**PROVIDED RECORDS**
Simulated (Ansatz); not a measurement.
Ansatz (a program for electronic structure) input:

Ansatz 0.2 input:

**BRIEF**
Each line in the material above must be retyped without alteration.

**YOUR SOLUTION**
Simulated (Ansatz); not a measurement.
Ansatz (a program for electronic structure) input:

Ansatz 0.2 input:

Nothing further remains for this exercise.